--- START ---
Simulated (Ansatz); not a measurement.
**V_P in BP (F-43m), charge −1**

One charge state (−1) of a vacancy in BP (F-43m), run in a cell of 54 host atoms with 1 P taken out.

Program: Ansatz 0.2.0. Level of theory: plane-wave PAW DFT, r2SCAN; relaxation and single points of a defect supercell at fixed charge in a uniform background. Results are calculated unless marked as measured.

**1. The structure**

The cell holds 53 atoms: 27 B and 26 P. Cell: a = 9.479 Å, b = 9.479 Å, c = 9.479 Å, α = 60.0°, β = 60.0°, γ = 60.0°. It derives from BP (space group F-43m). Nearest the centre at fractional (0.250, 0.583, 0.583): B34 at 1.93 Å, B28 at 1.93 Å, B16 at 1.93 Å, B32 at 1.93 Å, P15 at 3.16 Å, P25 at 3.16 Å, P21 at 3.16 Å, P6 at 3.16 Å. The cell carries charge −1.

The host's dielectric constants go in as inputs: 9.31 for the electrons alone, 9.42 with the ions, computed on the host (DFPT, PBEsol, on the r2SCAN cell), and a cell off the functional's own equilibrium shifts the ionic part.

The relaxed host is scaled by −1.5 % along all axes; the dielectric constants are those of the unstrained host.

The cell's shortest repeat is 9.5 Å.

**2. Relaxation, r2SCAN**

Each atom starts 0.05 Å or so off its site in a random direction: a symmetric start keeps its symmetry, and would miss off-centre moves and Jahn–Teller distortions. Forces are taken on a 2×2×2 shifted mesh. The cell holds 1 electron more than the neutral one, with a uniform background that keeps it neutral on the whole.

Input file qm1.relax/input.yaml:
--- END ---

> Action item: Starting at the line above that contains "The relaxed host", write out each line exactly until the line that contains "Each atom starts" has been written, and stop there.

> Response area:
The relaxed host is scaled by −1.5 % along all axes; the dielectric constants are those of the unstrained host.

The cell's shortest repeat is 9.5 Å.

**2. Relaxation, r2SCAN**

Each atom starts 0.05 Å or so off its site in a random direction: a symmetric start keeps its symmetry, and would miss off-centre moves and Jahn–Teller distortions. Forces are taken on a 2×2×2 shifted mesh. The cell holds 1 electron more than the neutral one, with a uniform background that keeps it neutral on the whole.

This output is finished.